————————

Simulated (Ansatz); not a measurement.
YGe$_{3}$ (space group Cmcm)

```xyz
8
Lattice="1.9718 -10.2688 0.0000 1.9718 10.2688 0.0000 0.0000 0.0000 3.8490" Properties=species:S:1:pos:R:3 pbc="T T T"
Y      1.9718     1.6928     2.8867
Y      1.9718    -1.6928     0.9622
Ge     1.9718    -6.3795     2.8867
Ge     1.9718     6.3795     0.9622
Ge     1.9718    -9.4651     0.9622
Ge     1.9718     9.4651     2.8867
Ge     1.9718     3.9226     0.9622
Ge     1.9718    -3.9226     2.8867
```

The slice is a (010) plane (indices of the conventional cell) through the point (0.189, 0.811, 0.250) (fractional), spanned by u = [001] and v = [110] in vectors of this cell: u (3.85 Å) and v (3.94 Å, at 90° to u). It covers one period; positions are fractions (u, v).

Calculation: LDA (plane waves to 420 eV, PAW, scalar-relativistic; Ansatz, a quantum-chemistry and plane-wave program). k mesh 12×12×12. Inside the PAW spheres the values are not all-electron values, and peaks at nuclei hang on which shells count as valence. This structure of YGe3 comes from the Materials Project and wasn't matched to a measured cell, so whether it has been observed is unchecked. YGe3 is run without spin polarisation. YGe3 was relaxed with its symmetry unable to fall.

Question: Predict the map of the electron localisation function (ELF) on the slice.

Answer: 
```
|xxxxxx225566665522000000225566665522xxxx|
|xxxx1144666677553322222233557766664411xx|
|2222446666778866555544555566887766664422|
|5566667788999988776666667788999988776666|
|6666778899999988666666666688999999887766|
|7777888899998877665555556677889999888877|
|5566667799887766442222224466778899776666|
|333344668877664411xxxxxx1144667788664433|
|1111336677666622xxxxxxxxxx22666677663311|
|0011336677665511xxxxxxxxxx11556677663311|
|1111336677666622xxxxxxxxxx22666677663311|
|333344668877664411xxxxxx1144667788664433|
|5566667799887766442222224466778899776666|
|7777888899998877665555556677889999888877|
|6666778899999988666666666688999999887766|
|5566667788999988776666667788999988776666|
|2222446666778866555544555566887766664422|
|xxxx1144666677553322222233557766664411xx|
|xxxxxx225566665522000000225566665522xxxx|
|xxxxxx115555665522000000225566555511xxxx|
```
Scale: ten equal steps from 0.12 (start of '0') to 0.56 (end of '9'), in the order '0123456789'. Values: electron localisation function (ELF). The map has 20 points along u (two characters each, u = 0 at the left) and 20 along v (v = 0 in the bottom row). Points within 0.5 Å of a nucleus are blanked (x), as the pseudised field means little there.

————————

Copy out each line of the data above, exactly, if it lies between the line holding "(space group Cmcm)" and the line holding "The slice is", inclusive; copy no other line.

YGe$_{3}$ (space group Cmcm)

```xyz
8
Lattice="1.9718 -10.2688 0.0000 1.9718 10.2688 0.0000 0.0000 0.0000 3.8490" Properties=species:S:1:pos:R:3 pbc="T T T"
Y      1.9718     1.6928     2.8867
Y      1.9718    -1.6928     0.9622
Ge     1.9718    -6.3795     2.8867
Ge     1.9718     6.3795     0.9622
Ge     1.9718    -9.4651     0.9622
Ge     1.9718     9.4651     2.8867
Ge     1.9718     3.9226     0.9622
Ge     1.9718    -3.9226     2.8867
```

The slice is a (010) plane (indices of the conventional cell) through the point (0.189, 0.811, 0.250) (fractional), spanned by u = [001] and v = [110] in vectors of this cell: u (3.85 Å) and v (3.94 Å, at 90° to u). It covers one period; positions are fractions (u, v).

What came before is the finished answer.